◆ Supplied entries ◆
- Opening Delimiter -
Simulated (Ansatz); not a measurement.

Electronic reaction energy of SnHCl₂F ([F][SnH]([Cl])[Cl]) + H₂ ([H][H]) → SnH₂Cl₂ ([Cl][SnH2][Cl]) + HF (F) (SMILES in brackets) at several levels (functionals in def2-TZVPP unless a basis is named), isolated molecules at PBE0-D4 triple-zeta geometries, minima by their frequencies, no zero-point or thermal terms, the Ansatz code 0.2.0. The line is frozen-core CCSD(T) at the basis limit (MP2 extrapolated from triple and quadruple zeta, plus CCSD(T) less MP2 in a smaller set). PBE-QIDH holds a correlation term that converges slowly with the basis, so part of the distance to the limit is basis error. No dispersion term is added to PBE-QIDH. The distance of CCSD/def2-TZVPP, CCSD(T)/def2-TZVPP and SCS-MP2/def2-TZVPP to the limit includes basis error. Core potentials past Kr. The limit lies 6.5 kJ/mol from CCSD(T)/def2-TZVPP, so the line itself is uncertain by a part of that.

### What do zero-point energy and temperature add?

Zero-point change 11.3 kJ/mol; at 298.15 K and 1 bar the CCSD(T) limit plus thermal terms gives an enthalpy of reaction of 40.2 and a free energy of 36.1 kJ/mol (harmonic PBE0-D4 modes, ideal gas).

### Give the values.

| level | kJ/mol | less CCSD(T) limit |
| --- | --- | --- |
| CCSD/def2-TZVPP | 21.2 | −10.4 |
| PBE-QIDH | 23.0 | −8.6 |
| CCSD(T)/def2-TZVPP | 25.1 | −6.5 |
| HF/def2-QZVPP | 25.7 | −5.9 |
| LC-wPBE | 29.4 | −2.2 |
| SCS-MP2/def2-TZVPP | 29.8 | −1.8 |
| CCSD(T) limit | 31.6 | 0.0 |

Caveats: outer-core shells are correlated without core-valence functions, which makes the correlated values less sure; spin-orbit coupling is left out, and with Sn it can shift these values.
- Closing Delimiter -

◆ Work instruction ◆
Where the data above reaches the line holding "25.1 | −6.5 |", begin printing, and stop after the line holding "31.6 | 0.0 |". Each line must be reproduced exactly, with nothing else added.

◆ Exercise result ◆
| CCSD(T)/def2-TZVPP | 25.1 | −6.5 |
| HF/def2-QZVPP | 25.7 | −5.9 |
| LC-wPBE | 29.4 | −2.2 |
| SCS-MP2/def2-TZVPP | 29.8 | −1.8 |
| CCSD(T) limit | 31.6 | 0.0 |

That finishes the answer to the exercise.